• [Work order] Word for word, restate the lines of the data from the first through the one containing "Alike in both", and nothing else.

- Opening Delimiter -

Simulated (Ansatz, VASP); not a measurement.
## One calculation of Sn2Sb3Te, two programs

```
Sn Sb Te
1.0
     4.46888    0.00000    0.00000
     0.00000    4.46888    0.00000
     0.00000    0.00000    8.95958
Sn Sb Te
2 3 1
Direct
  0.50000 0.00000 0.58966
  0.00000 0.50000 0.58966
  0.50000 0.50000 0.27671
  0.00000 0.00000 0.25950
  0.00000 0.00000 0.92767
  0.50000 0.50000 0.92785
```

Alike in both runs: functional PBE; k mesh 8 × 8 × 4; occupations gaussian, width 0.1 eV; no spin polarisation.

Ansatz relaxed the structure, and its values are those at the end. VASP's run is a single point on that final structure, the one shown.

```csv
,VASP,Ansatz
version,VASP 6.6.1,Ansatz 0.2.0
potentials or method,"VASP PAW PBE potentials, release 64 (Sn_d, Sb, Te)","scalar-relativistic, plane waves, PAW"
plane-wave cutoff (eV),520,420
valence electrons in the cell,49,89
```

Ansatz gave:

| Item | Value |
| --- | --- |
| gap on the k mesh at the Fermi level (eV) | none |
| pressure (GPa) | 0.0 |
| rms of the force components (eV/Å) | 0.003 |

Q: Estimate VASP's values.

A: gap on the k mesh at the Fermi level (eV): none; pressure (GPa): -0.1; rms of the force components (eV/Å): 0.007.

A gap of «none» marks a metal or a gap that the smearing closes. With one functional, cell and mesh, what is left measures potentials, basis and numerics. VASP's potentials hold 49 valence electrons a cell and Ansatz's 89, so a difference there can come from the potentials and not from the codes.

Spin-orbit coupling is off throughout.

- Closing Delimiter -

• [Task solution]
Simulated (Ansatz, VASP); not a measurement.
## One calculation of Sn2Sb3Te, two programs

```
Sn Sb Te
1.0
     4.46888    0.00000    0.00000
     0.00000    4.46888    0.00000
     0.00000    0.00000    8.95958
Sn Sb Te
2 3 1
Direct
  0.50000 0.00000 0.58966
  0.00000 0.50000 0.58966
  0.50000 0.50000 0.27671
  0.00000 0.00000 0.25950
  0.00000 0.00000 0.92767
  0.50000 0.50000 0.92785
```

Alike in both runs: functional PBE; k mesh 8 × 8 × 4; occupations gaussian, width 0.1 eV; no spin polarisation.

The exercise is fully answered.